* **EXTRACTED ENTRIES**
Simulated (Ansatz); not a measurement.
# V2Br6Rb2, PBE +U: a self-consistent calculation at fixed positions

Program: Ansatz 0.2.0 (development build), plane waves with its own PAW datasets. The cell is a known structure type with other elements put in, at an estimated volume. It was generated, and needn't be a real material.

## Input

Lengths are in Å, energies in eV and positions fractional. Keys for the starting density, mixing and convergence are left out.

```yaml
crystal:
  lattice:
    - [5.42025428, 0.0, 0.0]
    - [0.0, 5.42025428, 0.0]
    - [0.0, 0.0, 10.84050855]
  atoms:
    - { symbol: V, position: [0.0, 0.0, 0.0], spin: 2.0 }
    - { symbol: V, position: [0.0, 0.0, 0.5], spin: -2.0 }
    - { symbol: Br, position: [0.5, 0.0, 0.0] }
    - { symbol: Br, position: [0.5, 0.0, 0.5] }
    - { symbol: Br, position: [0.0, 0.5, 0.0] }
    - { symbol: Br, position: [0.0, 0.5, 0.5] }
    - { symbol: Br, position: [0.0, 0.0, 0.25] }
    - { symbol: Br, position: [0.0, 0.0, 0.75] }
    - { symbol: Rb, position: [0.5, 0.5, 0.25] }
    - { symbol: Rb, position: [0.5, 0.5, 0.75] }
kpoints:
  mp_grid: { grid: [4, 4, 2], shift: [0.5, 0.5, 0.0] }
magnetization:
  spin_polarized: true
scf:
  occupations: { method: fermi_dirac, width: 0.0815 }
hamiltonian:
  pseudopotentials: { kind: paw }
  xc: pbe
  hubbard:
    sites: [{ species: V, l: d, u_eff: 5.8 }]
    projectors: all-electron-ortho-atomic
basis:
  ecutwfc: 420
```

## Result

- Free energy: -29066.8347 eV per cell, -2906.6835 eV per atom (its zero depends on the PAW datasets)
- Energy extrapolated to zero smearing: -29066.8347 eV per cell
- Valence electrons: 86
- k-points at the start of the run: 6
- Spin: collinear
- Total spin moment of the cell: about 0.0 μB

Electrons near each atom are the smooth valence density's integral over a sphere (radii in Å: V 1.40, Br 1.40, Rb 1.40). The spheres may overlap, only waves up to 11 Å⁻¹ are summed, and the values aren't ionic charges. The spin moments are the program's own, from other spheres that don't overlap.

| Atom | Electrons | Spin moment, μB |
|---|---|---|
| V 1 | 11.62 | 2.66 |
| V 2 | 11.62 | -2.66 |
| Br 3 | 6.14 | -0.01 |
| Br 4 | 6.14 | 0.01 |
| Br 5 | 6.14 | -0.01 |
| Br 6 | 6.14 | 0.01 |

* **EXERCISE**
Up to and including the line that contains "# V2Br6Rb2, PBE", restate word for word every line of the entries, starting from the first.

* **TASK RESPONSE**
Simulated (Ansatz); not a measurement.
# V2Br6Rb2, PBE +U: a self-consistent calculation at fixed positions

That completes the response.